▶ **WORK ITEM**:
Repeat the entries that follow, exactly as they are written.

▶ **ENTRIES PROVIDED**:
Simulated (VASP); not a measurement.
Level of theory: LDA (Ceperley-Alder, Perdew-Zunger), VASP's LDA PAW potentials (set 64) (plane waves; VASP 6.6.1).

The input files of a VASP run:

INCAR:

▶ **ANSWER AREA**:
Simulated (VASP); not a measurement.
Level of theory: LDA (Ceperley-Alder, Perdew-Zunger), VASP's LDA PAW potentials (set 64) (plane waves; VASP 6.6.1).

The input files of a VASP run:

INCAR:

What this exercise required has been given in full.